§ **Supplied entries**
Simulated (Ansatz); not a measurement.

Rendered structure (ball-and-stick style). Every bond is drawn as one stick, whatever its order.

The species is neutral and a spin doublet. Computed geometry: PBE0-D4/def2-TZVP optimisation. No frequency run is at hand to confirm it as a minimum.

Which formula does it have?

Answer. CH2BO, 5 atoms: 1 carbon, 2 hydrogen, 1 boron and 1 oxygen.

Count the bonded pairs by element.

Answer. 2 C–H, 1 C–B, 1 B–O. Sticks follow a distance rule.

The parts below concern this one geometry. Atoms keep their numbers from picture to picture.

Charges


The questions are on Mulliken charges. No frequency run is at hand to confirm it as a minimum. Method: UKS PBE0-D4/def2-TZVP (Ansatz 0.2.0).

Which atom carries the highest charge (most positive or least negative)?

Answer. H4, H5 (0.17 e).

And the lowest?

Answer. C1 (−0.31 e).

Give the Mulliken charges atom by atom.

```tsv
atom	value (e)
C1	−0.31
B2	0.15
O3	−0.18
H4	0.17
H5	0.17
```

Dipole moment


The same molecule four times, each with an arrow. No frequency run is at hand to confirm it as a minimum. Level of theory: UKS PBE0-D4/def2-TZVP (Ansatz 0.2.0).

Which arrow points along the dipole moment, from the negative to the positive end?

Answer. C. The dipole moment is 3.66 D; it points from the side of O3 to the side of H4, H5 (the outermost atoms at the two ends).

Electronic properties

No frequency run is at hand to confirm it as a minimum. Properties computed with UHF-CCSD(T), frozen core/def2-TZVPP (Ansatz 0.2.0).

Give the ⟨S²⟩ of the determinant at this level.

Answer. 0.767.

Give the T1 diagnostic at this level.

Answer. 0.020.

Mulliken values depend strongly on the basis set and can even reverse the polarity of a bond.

§ **Task item**
In the listing above, find the line with "core/def2-TZVPP (Ansatz 0.2.0)." and the line with "Answer. 0.020.". Output those two lines and every line between them, exactly as written.

§ **Written response**
No frequency run is at hand to confirm it as a minimum. Properties computed with UHF-CCSD(T), frozen core/def2-TZVPP (Ansatz 0.2.0).

Give the ⟨S²⟩ of the determinant at this level.

Answer. 0.767.

Give the T1 diagnostic at this level.

Answer. 0.020.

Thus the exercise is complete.